From the first line to the last, return the material exactly.

╭─ Extracted material
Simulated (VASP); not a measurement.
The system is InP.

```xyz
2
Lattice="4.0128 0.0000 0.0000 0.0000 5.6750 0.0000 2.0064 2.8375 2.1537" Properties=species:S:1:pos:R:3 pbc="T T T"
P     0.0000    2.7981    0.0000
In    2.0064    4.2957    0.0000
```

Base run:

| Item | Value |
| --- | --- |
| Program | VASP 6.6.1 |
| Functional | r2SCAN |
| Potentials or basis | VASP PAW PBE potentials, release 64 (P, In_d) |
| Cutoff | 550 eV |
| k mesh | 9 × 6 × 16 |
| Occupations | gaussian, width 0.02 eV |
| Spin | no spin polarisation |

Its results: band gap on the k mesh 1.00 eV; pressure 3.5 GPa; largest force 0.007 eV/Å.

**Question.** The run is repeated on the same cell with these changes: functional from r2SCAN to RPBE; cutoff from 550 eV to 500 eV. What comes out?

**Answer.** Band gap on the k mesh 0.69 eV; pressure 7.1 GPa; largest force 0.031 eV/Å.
╰─

◆ **Worked solution**
Simulated (VASP); not a measurement.
The system is InP.

```xyz
2
Lattice="4.0128 0.0000 0.0000 0.0000 5.6750 0.0000 2.0064 2.8375 2.1537" Properties=species:S:1:pos:R:3 pbc="T T T"
P     0.0000    2.7981    0.0000
In    2.0064    4.2957    0.0000
```

Base run:

| Item | Value |
| --- | --- |
| Program | VASP 6.6.1 |
| Functional | r2SCAN |
| Potentials or basis | VASP PAW PBE potentials, release 64 (P, In_d) |
| Cutoff | 550 eV |
| k mesh | 9 × 6 × 16 |
| Occupations | gaussian, width 0.02 eV |
| Spin | no spin polarisation |

Its results: band gap on the k mesh 1.00 eV; pressure 3.5 GPa; largest force 0.007 eV/Å.

**Question.** The run is repeated on the same cell with these changes: functional from r2SCAN to RPBE; cutoff from 550 eV to 500 eV. What comes out?

**Answer.** Band gap on the k mesh 0.69 eV; pressure 7.1 GPa; largest force 0.031 eV/Å.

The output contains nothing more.